** Provided information **
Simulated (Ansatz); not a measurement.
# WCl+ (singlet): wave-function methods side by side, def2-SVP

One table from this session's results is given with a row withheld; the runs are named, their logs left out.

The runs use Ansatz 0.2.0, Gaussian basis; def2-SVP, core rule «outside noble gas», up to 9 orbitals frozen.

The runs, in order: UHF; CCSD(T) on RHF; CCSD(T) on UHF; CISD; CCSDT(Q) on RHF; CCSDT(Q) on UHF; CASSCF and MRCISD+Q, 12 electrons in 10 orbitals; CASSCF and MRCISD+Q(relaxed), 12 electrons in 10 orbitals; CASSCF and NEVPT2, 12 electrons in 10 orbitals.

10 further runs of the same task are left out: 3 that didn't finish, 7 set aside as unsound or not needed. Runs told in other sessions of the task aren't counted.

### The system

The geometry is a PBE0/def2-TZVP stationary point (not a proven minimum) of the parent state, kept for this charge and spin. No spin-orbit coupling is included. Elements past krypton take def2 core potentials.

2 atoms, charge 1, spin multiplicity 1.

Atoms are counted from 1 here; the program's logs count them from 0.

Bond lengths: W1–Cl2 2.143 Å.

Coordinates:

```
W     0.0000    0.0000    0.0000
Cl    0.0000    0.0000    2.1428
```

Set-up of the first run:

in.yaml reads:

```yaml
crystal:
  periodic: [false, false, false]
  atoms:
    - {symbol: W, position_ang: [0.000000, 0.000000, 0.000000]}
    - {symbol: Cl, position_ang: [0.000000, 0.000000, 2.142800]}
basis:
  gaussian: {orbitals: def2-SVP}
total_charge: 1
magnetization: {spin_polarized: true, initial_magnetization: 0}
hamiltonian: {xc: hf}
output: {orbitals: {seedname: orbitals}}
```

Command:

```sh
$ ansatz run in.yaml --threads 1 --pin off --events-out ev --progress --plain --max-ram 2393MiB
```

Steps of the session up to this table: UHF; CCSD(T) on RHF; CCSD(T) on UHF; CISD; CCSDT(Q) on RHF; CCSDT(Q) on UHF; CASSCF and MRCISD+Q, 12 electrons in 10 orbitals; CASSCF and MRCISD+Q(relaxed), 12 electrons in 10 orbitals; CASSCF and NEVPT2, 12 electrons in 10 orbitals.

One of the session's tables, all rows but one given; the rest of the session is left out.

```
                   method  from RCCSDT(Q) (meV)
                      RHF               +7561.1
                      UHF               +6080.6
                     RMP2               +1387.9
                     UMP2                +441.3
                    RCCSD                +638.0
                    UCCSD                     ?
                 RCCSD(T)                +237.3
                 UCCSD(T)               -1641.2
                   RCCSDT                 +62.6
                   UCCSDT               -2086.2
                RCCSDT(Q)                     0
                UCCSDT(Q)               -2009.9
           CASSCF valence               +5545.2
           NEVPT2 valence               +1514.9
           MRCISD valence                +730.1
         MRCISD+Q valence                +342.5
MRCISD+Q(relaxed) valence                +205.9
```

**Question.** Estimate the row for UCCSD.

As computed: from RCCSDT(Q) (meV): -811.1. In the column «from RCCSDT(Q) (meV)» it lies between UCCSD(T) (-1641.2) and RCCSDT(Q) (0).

** Required action **
Exactly as they appear, copy the lines of the listing above from the first through the one that contains "The runs use", and nothing more.

** Written solution **
Simulated (Ansatz); not a measurement.
# WCl+ (singlet): wave-function methods side by side, def2-SVP

One table from this session's results is given with a row withheld; the runs are named, their logs left out.

The runs use Ansatz 0.2.0, Gaussian basis; def2-SVP, core rule «outside noble gas», up to 9 orbitals frozen.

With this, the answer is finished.